# EXTRACTED MATERIAL:
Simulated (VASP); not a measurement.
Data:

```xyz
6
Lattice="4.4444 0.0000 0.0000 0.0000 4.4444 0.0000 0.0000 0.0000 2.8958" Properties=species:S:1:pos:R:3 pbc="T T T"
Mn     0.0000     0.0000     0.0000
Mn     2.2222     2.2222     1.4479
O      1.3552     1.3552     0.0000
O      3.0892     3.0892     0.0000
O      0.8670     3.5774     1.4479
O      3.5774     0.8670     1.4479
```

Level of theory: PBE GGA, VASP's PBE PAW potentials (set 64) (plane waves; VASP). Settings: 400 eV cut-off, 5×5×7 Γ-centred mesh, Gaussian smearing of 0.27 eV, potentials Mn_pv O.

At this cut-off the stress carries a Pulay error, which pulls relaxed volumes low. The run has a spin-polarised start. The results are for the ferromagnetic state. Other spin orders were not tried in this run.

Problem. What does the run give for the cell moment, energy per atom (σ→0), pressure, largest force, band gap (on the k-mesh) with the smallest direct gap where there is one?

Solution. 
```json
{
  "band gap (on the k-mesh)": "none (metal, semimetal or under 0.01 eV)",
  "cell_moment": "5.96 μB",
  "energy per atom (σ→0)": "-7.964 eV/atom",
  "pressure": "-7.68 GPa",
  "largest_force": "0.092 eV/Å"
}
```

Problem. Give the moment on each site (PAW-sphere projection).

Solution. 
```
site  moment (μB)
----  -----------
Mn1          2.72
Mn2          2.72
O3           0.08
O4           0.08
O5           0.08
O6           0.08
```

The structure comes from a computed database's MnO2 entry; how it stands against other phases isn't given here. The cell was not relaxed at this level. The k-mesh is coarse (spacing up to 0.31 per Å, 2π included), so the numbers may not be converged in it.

# ACTION ITEM:
Copy out the entries above exactly as given, starting at the top and ending with the line containing "At this cut-off"; include both and nothing more.

# ANSWER BOX:
Simulated (VASP); not a measurement.
Data:

```xyz
6
Lattice="4.4444 0.0000 0.0000 0.0000 4.4444 0.0000 0.0000 0.0000 2.8958" Properties=species:S:1:pos:R:3 pbc="T T T"
Mn     0.0000     0.0000     0.0000
Mn     2.2222     2.2222     1.4479
O      1.3552     1.3552     0.0000
O      3.0892     3.0892     0.0000
O      0.8670     3.5774     1.4479
O      3.5774     0.8670     1.4479
```

Level of theory: PBE GGA, VASP's PBE PAW potentials (set 64) (plane waves; VASP). Settings: 400 eV cut-off, 5×5×7 Γ-centred mesh, Gaussian smearing of 0.27 eV, potentials Mn_pv O.

At this cut-off the stress carries a Pulay error, which pulls relaxed volumes low. The run has a spin-polarised start. The results are for the ferromagnetic state. Other spin orders were not tried in this run.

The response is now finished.